══ DATA EXTRACTS ══

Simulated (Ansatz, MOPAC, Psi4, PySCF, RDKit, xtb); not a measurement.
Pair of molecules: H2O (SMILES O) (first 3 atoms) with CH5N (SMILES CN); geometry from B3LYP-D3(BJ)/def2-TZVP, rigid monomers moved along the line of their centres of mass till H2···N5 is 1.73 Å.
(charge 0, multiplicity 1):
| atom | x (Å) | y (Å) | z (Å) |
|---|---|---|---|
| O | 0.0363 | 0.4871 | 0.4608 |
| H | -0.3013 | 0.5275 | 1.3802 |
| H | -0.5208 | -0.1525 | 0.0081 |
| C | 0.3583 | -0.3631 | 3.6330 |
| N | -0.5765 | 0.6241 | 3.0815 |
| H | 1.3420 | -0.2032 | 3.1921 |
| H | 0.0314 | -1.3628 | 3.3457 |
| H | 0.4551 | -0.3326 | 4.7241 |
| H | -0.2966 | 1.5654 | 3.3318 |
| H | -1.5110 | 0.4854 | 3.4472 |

═══

* [BRIEF]:
Copy range, inclusive: the line holding "-0.2032 | 3.1921 |" to the line holding "1.5654 | 3.3318 |". Reproduce exactly those lines of the records above and no others.

* [RESPONSE BOX]:
| H | 1.3420 | -0.2032 | 3.1921 |
| H | 0.0314 | -1.3628 | 3.3457 |
| H | 0.4551 | -0.3326 | 4.7241 |
| H | -0.2966 | 1.5654 | 3.3318 |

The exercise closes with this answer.